**Brief**
Each record that follows is to be reproduced verbatim.

**Given entries**
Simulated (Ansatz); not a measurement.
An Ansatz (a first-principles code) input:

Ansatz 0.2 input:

**Answer section**
Simulated (Ansatz); not a measurement.
An Ansatz (a first-principles code) input:

Ansatz 0.2 input:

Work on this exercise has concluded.